▸ SOURCE INFORMATION

..............................

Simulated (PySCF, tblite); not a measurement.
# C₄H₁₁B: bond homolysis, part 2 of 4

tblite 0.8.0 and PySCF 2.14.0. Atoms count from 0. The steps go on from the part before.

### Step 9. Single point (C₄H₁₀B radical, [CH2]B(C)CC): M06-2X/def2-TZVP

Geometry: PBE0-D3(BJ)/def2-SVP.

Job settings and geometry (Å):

..............................

The lines running from the start of the data through the one that contains "Geometry: PBE0-D3(BJ)/def2-SVP." should be reproduced exactly, and only those.

Simulated (PySCF, tblite); not a measurement.
# C₄H₁₁B: bond homolysis, part 2 of 4

tblite 0.8.0 and PySCF 2.14.0. Atoms count from 0. The steps go on from the part before.

### Step 9. Single point (C₄H₁₀B radical, [CH2]B(C)CC): M06-2X/def2-TZVP

Geometry: PBE0-D3(BJ)/def2-SVP.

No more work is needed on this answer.